Exercise
The entries below are to be retyped exactly. Preserve every word.

Material supplied
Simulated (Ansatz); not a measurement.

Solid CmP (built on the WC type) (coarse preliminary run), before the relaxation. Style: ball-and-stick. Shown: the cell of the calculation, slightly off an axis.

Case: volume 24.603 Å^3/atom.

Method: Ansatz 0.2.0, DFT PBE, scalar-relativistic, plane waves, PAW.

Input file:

Written solution
Simulated (Ansatz); not a measurement.

Solid CmP (built on the WC type) (coarse preliminary run), before the relaxation. Style: ball-and-stick. Shown: the cell of the calculation, slightly off an axis.

Case: volume 24.603 Å^3/atom.

Method: Ansatz 0.2.0, DFT PBE, scalar-relativistic, plane waves, PAW.

Input file:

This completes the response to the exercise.